STUDY MATERIAL:
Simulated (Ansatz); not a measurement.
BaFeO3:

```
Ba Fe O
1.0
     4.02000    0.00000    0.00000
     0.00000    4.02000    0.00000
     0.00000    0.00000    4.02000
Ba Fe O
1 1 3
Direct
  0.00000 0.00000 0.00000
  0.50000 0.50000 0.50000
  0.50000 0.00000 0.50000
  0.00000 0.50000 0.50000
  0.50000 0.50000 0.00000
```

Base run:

WORK TASK: I'd like the entries above reproduced in full, exactly as they stand.

TASK SOLUTION:
Simulated (Ansatz); not a measurement.
BaFeO3:

```
Ba Fe O
1.0
     4.02000    0.00000    0.00000
     0.00000    4.02000    0.00000
     0.00000    0.00000    4.02000
Ba Fe O
1 1 3
Direct
  0.00000 0.00000 0.00000
  0.50000 0.50000 0.50000
  0.50000 0.00000 0.50000
  0.00000 0.50000 0.50000
  0.50000 0.50000 0.00000
```

Base run:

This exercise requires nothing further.